● **Task item**:
Write out exactly what each line says, starting with the first line below and ending on the one with "surface look like?**".

*** Opening of Material provided ***
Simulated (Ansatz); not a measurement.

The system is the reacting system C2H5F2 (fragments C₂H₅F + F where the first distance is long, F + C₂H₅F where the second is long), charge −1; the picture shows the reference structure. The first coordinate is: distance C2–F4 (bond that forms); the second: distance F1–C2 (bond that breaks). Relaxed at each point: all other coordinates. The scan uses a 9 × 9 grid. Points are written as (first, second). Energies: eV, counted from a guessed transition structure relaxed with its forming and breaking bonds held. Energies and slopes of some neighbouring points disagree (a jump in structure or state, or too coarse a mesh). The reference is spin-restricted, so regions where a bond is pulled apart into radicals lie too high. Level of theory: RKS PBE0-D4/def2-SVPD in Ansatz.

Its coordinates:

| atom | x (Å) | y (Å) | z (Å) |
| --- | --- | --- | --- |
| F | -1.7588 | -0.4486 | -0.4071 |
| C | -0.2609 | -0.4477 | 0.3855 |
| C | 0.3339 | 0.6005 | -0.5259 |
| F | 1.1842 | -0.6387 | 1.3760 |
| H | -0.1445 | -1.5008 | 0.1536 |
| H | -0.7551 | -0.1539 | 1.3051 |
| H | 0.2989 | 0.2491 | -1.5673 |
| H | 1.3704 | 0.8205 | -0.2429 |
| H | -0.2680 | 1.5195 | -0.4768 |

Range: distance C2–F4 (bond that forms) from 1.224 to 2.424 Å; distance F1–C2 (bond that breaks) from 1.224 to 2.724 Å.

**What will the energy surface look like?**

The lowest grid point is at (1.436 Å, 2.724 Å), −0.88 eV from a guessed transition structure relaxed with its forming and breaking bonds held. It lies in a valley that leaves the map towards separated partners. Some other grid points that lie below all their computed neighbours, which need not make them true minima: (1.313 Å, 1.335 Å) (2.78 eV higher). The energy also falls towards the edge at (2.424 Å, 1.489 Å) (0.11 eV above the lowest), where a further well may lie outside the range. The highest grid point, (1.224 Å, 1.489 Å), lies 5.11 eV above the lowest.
*** Close of Material provided ***

● **Response**:
Simulated (Ansatz); not a measurement.

The system is the reacting system C2H5F2 (fragments C₂H₅F + F where the first distance is long, F + C₂H₅F where the second is long), charge −1; the picture shows the reference structure. The first coordinate is: distance C2–F4 (bond that forms); the second: distance F1–C2 (bond that breaks). Relaxed at each point: all other coordinates. The scan uses a 9 × 9 grid. Points are written as (first, second). Energies: eV, counted from a guessed transition structure relaxed with its forming and breaking bonds held. Energies and slopes of some neighbouring points disagree (a jump in structure or state, or too coarse a mesh). The reference is spin-restricted, so regions where a bond is pulled apart into radicals lie too high. Level of theory: RKS PBE0-D4/def2-SVPD in Ansatz.

Its coordinates:

| atom | x (Å) | y (Å) | z (Å) |
| --- | --- | --- | --- |
| F | -1.7588 | -0.4486 | -0.4071 |
| C | -0.2609 | -0.4477 | 0.3855 |
| C | 0.3339 | 0.6005 | -0.5259 |
| F | 1.1842 | -0.6387 | 1.3760 |
| H | -0.1445 | -1.5008 | 0.1536 |
| H | -0.7551 | -0.1539 | 1.3051 |
| H | 0.2989 | 0.2491 | -1.5673 |
| H | 1.3704 | 0.8205 | -0.2429 |
| H | -0.2680 | 1.5195 | -0.4768 |

Range: distance C2–F4 (bond that forms) from 1.224 to 2.424 Å; distance F1–C2 (bond that breaks) from 1.224 to 2.724 Å.

**What will the energy surface look like?**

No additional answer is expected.